Extracted data:
=== Begin Enclosure ===

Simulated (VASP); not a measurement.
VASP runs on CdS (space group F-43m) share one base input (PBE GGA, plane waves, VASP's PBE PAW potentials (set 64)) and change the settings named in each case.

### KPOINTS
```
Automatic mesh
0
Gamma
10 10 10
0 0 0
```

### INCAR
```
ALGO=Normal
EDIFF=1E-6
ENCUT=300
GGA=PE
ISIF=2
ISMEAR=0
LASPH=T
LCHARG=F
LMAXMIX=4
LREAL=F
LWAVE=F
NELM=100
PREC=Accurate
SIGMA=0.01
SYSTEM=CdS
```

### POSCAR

=== End Enclosure ===

Work task:
Retype the complete listing verbatim.

Written solution:
Simulated (VASP); not a measurement.
VASP runs on CdS (space group F-43m) share one base input (PBE GGA, plane waves, VASP's PBE PAW potentials (set 64)) and change the settings named in each case.

### KPOINTS
```
Automatic mesh
0
Gamma
10 10 10
0 0 0
```

### INCAR
```
ALGO=Normal
EDIFF=1E-6
ENCUT=300
GGA=PE
ISIF=2
ISMEAR=0
LASPH=T
LCHARG=F
LMAXMIX=4
LREAL=F
LWAVE=F
NELM=100
PREC=Accurate
SIGMA=0.01
SYSTEM=CdS
```

### POSCAR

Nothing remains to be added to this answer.